__INFORMATION GIVEN__
-=-=-
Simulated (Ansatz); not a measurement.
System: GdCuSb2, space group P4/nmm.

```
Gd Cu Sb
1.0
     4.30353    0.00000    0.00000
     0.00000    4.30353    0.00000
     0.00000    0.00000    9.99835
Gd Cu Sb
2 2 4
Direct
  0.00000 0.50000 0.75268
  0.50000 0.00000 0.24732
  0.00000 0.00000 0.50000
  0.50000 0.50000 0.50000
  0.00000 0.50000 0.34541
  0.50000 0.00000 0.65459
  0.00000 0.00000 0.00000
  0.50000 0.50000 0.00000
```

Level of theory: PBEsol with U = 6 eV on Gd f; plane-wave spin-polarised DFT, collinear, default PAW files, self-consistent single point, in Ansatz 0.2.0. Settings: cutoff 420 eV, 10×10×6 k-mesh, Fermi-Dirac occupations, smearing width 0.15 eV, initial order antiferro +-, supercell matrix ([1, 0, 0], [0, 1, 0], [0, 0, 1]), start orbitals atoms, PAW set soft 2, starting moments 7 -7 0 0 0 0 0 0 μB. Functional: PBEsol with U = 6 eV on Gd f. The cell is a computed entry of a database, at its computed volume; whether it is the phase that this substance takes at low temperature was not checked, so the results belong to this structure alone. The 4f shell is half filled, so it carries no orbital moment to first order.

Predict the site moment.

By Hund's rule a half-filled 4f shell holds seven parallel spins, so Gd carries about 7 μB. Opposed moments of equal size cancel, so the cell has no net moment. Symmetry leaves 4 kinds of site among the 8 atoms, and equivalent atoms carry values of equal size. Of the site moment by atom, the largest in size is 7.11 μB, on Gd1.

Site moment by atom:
-=-=-

__EXERCISE__
Working from the material above, retype exactly the lines from the one with "Level of theory: PBEsol" through the one with "By Hund's rule", both included, and only those lines.

__EXERCISE SOLUTION__
Level of theory: PBEsol with U = 6 eV on Gd f; plane-wave spin-polarised DFT, collinear, default PAW files, self-consistent single point, in Ansatz 0.2.0. Settings: cutoff 420 eV, 10×10×6 k-mesh, Fermi-Dirac occupations, smearing width 0.15 eV, initial order antiferro +-, supercell matrix ([1, 0, 0], [0, 1, 0], [0, 0, 1]), start orbitals atoms, PAW set soft 2, starting moments 7 -7 0 0 0 0 0 0 μB. Functional: PBEsol with U = 6 eV on Gd f. The cell is a computed entry of a database, at its computed volume; whether it is the phase that this substance takes at low temperature was not checked, so the results belong to this structure alone. The 4f shell is half filled, so it carries no orbital moment to first order.

Predict the site moment.

By Hund's rule a half-filled 4f shell holds seven parallel spins, so Gd carries about 7 μB. Opposed moments of equal size cancel, so the cell has no net moment. Symmetry leaves 4 kinds of site among the 8 atoms, and equivalent atoms carry values of equal size. Of the site moment by atom, the largest in size is 7.11 μB, on Gd1.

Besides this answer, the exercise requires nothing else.